*** Given entries Section Begins ***

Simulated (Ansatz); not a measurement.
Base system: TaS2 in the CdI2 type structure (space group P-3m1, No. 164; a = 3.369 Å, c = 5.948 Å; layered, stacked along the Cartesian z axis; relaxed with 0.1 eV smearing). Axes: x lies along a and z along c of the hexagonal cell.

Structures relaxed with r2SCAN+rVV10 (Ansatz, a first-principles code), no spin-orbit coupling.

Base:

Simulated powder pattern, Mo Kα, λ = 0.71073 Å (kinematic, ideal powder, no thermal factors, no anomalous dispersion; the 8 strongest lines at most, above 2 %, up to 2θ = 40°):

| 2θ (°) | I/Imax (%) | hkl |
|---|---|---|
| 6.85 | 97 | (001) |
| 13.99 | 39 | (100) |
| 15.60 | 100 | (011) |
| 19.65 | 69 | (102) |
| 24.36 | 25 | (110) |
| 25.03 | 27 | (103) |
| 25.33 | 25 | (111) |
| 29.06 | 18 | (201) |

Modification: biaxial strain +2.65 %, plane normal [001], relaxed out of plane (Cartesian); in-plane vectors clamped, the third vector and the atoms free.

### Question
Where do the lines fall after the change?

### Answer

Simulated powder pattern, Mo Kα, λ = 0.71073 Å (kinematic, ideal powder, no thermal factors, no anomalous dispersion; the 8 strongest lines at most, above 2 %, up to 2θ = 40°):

*** Given entries Section Ends ***

The response has to match the data exactly, line for line.

■ **Task response**
Simulated (Ansatz); not a measurement.
Base system: TaS2 in the CdI2 type structure (space group P-3m1, No. 164; a = 3.369 Å, c = 5.948 Å; layered, stacked along the Cartesian z axis; relaxed with 0.1 eV smearing). Axes: x lies along a and z along c of the hexagonal cell.

Structures relaxed with r2SCAN+rVV10 (Ansatz, a first-principles code), no spin-orbit coupling.

Base:

Simulated powder pattern, Mo Kα, λ = 0.71073 Å (kinematic, ideal powder, no thermal factors, no anomalous dispersion; the 8 strongest lines at most, above 2 %, up to 2θ = 40°):

| 2θ (°) | I/Imax (%) | hkl |
|---|---|---|
| 6.85 | 97 | (001) |
| 13.99 | 39 | (100) |
| 15.60 | 100 | (011) |
| 19.65 | 69 | (102) |
| 24.36 | 25 | (110) |
| 25.03 | 27 | (103) |
| 25.33 | 25 | (111) |
| 29.06 | 18 | (201) |

Modification: biaxial strain +2.65 %, plane normal [001], relaxed out of plane (Cartesian); in-plane vectors clamped, the third vector and the atoms free.

### Question
Where do the lines fall after the change?

### Answer

Simulated powder pattern, Mo Kα, λ = 0.71073 Å (kinematic, ideal powder, no thermal factors, no anomalous dispersion; the 8 strongest lines at most, above 2 %, up to 2θ = 40°):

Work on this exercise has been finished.